Exercise: In the data below, find the line containing "path (eV) |", then set down that line and every later line up to and including the line containing "by +0.093 e·Å.", exactly.

Content starts

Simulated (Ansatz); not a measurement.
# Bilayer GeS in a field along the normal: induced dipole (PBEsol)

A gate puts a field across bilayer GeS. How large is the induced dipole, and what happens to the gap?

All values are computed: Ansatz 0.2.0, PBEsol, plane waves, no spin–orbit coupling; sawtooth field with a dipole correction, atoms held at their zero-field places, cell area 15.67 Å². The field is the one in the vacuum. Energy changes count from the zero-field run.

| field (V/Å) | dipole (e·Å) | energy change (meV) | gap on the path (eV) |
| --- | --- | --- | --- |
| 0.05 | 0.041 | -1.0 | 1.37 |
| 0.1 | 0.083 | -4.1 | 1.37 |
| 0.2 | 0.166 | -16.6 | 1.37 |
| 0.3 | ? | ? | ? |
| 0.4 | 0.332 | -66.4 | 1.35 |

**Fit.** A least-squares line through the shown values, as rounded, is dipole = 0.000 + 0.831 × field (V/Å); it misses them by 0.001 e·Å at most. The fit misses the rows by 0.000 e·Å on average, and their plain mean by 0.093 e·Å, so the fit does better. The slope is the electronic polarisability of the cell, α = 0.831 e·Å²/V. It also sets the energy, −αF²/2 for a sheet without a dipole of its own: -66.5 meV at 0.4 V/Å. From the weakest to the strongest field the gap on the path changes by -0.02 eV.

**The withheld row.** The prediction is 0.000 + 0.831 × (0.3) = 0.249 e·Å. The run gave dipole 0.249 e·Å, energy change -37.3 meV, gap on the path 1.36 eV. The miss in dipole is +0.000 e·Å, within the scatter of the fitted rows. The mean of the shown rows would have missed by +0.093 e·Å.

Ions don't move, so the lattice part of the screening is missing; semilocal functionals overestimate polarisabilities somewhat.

Content ends

Reply:
| field (V/Å) | dipole (e·Å) | energy change (meV) | gap on the path (eV) |
| --- | --- | --- | --- |
| 0.05 | 0.041 | -1.0 | 1.37 |
| 0.1 | 0.083 | -4.1 | 1.37 |
| 0.2 | 0.166 | -16.6 | 1.37 |
| 0.3 | ? | ? | ? |
| 0.4 | 0.332 | -66.4 | 1.35 |

**Fit.** A least-squares line through the shown values, as rounded, is dipole = 0.000 + 0.831 × field (V/Å); it misses them by 0.001 e·Å at most. The fit misses the rows by 0.000 e·Å on average, and their plain mean by 0.093 e·Å, so the fit does better. The slope is the electronic polarisability of the cell, α = 0.831 e·Å²/V. It also sets the energy, −αF²/2 for a sheet without a dipole of its own: -66.5 meV at 0.4 V/Å. From the weakest to the strongest field the gap on the path changes by -0.02 eV.

**The withheld row.** The prediction is 0.000 + 0.831 × (0.3) = 0.249 e·Å. The run gave dipole 0.249 e·Å, energy change -37.3 meV, gap on the path 1.36 eV. The miss in dipole is +0.000 e·Å, within the scatter of the fitted rows. The mean of the shown rows would have missed by +0.093 e·Å.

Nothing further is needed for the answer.